== Record set ==
[Start of Attachment]

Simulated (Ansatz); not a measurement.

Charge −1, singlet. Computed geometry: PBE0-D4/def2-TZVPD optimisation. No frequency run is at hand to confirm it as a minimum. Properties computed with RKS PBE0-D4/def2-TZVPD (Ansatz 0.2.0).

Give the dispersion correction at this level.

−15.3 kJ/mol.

[End of Attachment]

== Assigned task ==
Output every line of the listing word for word.

== Worked solution ==
Simulated (Ansatz); not a measurement.

Charge −1, singlet. Computed geometry: PBE0-D4/def2-TZVPD optimisation. No frequency run is at hand to confirm it as a minimum. Properties computed with RKS PBE0-D4/def2-TZVPD (Ansatz 0.2.0).

Give the dispersion correction at this level.

−15.3 kJ/mol.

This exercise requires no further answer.